■ Dataset extract
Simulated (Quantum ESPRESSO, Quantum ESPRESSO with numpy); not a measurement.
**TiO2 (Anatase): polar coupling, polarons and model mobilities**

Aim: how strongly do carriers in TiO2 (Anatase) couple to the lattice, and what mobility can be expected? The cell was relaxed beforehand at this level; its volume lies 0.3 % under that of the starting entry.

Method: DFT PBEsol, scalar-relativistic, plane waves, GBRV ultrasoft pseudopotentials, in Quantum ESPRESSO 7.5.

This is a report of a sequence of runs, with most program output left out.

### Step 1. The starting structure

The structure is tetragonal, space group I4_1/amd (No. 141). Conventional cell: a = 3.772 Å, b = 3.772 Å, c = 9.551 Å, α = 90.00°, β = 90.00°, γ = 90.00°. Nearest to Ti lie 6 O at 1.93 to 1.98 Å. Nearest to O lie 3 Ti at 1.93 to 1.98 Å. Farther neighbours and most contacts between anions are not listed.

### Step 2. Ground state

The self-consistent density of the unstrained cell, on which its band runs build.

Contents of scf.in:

■ Brief
Take the lines from the first line of the records through the line holding "Aim: how strongly", both included, and please reproduce them exactly with nothing added.

■ Solution
Simulated (Quantum ESPRESSO, Quantum ESPRESSO with numpy); not a measurement.
**TiO2 (Anatase): polar coupling, polarons and model mobilities**

Aim: how strongly do carriers in TiO2 (Anatase) couple to the lattice, and what mobility can be expected? The cell was relaxed beforehand at this level; its volume lies 0.3 % under that of the starting entry.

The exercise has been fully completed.